## Assignment
Exactly the lines from the top of the records below through the one containing "# I2CH2RhF6O2, a" must be set down, with no line added or dropped.

## Entries supplied
=== Begin Enclosure ===

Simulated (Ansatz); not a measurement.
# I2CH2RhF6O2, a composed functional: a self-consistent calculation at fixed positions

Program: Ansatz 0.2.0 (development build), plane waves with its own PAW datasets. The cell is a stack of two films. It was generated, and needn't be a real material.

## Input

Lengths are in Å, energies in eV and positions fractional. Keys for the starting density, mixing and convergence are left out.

=== End Enclosure ===

## Task solution
Simulated (Ansatz); not a measurement.
# I2CH2RhF6O2, a composed functional: a self-consistent calculation at fixed positions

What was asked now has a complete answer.